• _INFORMATION SUPPLIED_:
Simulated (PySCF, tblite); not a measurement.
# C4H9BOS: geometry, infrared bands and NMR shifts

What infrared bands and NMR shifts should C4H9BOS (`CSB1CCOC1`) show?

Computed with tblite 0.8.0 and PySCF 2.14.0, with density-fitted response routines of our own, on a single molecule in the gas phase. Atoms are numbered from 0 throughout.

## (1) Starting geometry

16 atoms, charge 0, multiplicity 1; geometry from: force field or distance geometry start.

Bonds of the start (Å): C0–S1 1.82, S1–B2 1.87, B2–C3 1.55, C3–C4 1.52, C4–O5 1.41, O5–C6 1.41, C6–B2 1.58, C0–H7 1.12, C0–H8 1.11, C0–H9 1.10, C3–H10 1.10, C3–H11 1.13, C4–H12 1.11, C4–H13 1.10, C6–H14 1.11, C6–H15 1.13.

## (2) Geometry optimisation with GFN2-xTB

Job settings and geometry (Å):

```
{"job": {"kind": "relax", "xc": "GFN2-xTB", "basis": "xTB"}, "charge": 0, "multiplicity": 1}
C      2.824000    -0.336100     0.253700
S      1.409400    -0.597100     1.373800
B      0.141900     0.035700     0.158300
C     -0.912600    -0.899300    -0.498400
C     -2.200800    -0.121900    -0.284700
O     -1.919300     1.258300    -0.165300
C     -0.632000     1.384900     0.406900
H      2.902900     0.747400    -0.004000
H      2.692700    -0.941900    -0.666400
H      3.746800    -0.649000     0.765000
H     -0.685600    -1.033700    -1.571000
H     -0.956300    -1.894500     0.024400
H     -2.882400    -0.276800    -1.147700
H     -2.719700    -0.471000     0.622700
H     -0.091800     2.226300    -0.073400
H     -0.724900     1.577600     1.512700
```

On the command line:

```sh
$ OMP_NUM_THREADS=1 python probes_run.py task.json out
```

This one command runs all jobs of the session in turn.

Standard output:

• _WORK REQUEST_:
Please transcribe the data exactly from its first line. End with the line that contains "This one command".

• _WRITTEN REPLY_:
Simulated (PySCF, tblite); not a measurement.
# C4H9BOS: geometry, infrared bands and NMR shifts

What infrared bands and NMR shifts should C4H9BOS (`CSB1CCOC1`) show?

Computed with tblite 0.8.0 and PySCF 2.14.0, with density-fitted response routines of our own, on a single molecule in the gas phase. Atoms are numbered from 0 throughout.

## (1) Starting geometry

16 atoms, charge 0, multiplicity 1; geometry from: force field or distance geometry start.

Bonds of the start (Å): C0–S1 1.82, S1–B2 1.87, B2–C3 1.55, C3–C4 1.52, C4–O5 1.41, O5–C6 1.41, C6–B2 1.58, C0–H7 1.12, C0–H8 1.11, C0–H9 1.10, C3–H10 1.10, C3–H11 1.13, C4–H12 1.11, C4–H13 1.10, C6–H14 1.11, C6–H15 1.13.

## (2) Geometry optimisation with GFN2-xTB

Job settings and geometry (Å):

```
{"job": {"kind": "relax", "xc": "GFN2-xTB", "basis": "xTB"}, "charge": 0, "multiplicity": 1}
C      2.824000    -0.336100     0.253700
S      1.409400    -0.597100     1.373800
B      0.141900     0.035700     0.158300
C     -0.912600    -0.899300    -0.498400
C     -2.200800    -0.121900    -0.284700
O     -1.919300     1.258300    -0.165300
C     -0.632000     1.384900     0.406900
H      2.902900     0.747400    -0.004000
H      2.692700    -0.941900    -0.666400
H      3.746800    -0.649000     0.765000
H     -0.685600    -1.033700    -1.571000
H     -0.956300    -1.894500     0.024400
H     -2.882400    -0.276800    -1.147700
H     -2.719700    -0.471000     0.622700
H     -0.091800     2.226300    -0.073400
H     -0.724900     1.577600     1.512700
```

On the command line:

```sh
$ OMP_NUM_THREADS=1 python probes_run.py task.json out
```

This one command runs all jobs of the session in turn.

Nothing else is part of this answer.